__Activity__.
Your task is to quote the records from their first line through the line containing "14×14×14 k-mesh) |", with nothing added or left out.

__Raw data__.
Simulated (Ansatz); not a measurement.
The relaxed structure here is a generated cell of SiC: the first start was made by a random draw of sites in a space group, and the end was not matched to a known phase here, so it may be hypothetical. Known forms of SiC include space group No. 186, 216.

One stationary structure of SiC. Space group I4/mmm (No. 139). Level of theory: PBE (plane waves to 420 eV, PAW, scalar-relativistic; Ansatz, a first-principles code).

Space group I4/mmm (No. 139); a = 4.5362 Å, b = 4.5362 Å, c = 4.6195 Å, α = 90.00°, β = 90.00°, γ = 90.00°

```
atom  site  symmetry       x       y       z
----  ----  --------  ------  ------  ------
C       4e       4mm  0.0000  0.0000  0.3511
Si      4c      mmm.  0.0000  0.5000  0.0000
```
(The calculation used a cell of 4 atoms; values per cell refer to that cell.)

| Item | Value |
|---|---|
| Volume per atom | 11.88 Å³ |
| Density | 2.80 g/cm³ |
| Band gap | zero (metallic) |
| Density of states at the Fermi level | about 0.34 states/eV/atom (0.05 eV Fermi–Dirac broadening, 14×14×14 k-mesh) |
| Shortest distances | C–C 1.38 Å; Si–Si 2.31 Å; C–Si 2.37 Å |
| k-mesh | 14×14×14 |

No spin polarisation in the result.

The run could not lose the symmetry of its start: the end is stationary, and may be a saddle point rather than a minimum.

__Written response__.
Simulated (Ansatz); not a measurement.
The relaxed structure here is a generated cell of SiC: the first start was made by a random draw of sites in a space group, and the end was not matched to a known phase here, so it may be hypothetical. Known forms of SiC include space group No. 186, 216.

One stationary structure of SiC. Space group I4/mmm (No. 139). Level of theory: PBE (plane waves to 420 eV, PAW, scalar-relativistic; Ansatz, a first-principles code).

Space group I4/mmm (No. 139); a = 4.5362 Å, b = 4.5362 Å, c = 4.6195 Å, α = 90.00°, β = 90.00°, γ = 90.00°

```
atom  site  symmetry       x       y       z
----  ----  --------  ------  ------  ------
C       4e       4mm  0.0000  0.0000  0.3511
Si      4c      mmm.  0.0000  0.5000  0.0000
```
(The calculation used a cell of 4 atoms; values per cell refer to that cell.)

| Item | Value |
|---|---|
| Volume per atom | 11.88 Å³ |
| Density | 2.80 g/cm³ |
| Band gap | zero (metallic) |
| Density of states at the Fermi level | about 0.34 states/eV/atom (0.05 eV Fermi–Dirac broadening, 14×14×14 k-mesh) |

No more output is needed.